§ ASSIGNED TASK
Could you retype, exactly as written, every line from the top of the records through the line that contains "How does each of the changed runs end?"?

§ DATASET RECORDS
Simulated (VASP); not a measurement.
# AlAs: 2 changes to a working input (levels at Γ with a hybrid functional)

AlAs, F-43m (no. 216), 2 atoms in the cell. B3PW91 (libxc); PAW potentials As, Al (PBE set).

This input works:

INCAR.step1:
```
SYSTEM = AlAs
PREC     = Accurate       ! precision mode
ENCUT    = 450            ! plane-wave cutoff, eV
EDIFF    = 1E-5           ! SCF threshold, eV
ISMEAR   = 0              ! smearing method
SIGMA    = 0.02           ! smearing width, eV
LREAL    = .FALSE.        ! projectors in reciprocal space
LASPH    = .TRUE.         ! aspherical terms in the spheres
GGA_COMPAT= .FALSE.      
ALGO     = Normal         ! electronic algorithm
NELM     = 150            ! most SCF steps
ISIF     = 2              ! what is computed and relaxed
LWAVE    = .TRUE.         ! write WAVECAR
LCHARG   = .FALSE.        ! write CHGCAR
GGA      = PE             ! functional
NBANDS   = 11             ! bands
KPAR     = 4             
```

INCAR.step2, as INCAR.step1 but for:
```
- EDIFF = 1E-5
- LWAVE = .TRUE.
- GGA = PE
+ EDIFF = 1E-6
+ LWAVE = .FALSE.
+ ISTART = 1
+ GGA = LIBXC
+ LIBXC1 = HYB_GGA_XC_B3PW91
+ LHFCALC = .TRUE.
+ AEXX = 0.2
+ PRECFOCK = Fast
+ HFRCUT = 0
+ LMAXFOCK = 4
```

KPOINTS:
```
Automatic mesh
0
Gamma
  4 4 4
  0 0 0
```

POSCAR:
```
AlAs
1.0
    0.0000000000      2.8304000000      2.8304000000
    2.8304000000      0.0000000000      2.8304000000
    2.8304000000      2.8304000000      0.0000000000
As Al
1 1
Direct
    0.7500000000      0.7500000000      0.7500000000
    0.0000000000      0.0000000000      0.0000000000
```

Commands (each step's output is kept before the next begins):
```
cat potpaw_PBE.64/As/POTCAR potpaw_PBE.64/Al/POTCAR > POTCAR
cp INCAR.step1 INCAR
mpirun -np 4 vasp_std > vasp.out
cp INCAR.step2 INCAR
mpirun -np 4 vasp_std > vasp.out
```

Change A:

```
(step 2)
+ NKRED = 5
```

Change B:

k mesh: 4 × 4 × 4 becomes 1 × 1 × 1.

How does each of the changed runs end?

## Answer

§ ANSWER BOX
Simulated (VASP); not a measurement.
# AlAs: 2 changes to a working input (levels at Γ with a hybrid functional)

AlAs, F-43m (no. 216), 2 atoms in the cell. B3PW91 (libxc); PAW potentials As, Al (PBE set).

This input works:

INCAR.step1:
```
SYSTEM = AlAs
PREC     = Accurate       ! precision mode
ENCUT    = 450            ! plane-wave cutoff, eV
EDIFF    = 1E-5           ! SCF threshold, eV
ISMEAR   = 0              ! smearing method
SIGMA    = 0.02           ! smearing width, eV
LREAL    = .FALSE.        ! projectors in reciprocal space
LASPH    = .TRUE.         ! aspherical terms in the spheres
GGA_COMPAT= .FALSE.      
ALGO     = Normal         ! electronic algorithm
NELM     = 150            ! most SCF steps
ISIF     = 2              ! what is computed and relaxed
LWAVE    = .TRUE.         ! write WAVECAR
LCHARG   = .FALSE.        ! write CHGCAR
GGA      = PE             ! functional
NBANDS   = 11             ! bands
KPAR     = 4             
```

INCAR.step2, as INCAR.step1 but for:
```
- EDIFF = 1E-5
- LWAVE = .TRUE.
- GGA = PE
+ EDIFF = 1E-6
+ LWAVE = .FALSE.
+ ISTART = 1
+ GGA = LIBXC
+ LIBXC1 = HYB_GGA_XC_B3PW91
+ LHFCALC = .TRUE.
+ AEXX = 0.2
+ PRECFOCK = Fast
+ HFRCUT = 0
+ LMAXFOCK = 4
```

KPOINTS:
```
Automatic mesh
0
Gamma
  4 4 4
  0 0 0
```

POSCAR:
```
AlAs
1.0
    0.0000000000      2.8304000000      2.8304000000
    2.8304000000      0.0000000000      2.8304000000
    2.8304000000      2.8304000000      0.0000000000
As Al
1 1
Direct
    0.7500000000      0.7500000000      0.7500000000
    0.0000000000      0.0000000000      0.0000000000
```

Commands (each step's output is kept before the next begins):
```
cat potpaw_PBE.64/As/POTCAR potpaw_PBE.64/Al/POTCAR > POTCAR
cp INCAR.step1 INCAR
mpirun -np 4 vasp_std > vasp.out
cp INCAR.step2 INCAR
mpirun -np 4 vasp_std > vasp.out
```

Change A:

```
(step 2)
+ NKRED = 5
```

Change B:

k mesh: 4 × 4 × 4 becomes 1 × 1 × 1.

How does each of the changed runs end?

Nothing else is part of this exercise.